- [Dataset records]:
==*==

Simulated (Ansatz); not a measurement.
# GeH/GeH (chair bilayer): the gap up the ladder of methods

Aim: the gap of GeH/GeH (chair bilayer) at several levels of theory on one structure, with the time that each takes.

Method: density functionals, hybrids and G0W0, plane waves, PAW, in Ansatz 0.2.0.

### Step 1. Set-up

==*==

- [Task item]: A word-for-word copy of all the material is the required answer.

- [Your response]:
Simulated (Ansatz); not a measurement.
# GeH/GeH (chair bilayer): the gap up the ladder of methods

Aim: the gap of GeH/GeH (chair bilayer) at several levels of theory on one structure, with the time that each takes.

Method: density functionals, hybrids and G0W0, plane waves, PAW, in Ansatz 0.2.0.

### Step 1. Set-up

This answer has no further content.